> **Work item**: Below are the records; repeat them in full, exactly.

> **Listed records**:
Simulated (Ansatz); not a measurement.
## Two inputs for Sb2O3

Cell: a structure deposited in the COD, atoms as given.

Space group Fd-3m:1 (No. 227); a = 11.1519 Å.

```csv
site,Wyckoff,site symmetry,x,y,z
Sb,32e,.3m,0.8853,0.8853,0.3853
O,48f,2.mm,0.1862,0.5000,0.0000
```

> **Answer space**:
Simulated (Ansatz); not a measurement.
## Two inputs for Sb2O3

Cell: a structure deposited in the COD, atoms as given.

Space group Fd-3m:1 (No. 227); a = 11.1519 Å.

```csv
site,Wyckoff,site symmetry,x,y,z
Sb,32e,.3m,0.8853,0.8853,0.3853
O,48f,2.mm,0.1862,0.5000,0.0000
```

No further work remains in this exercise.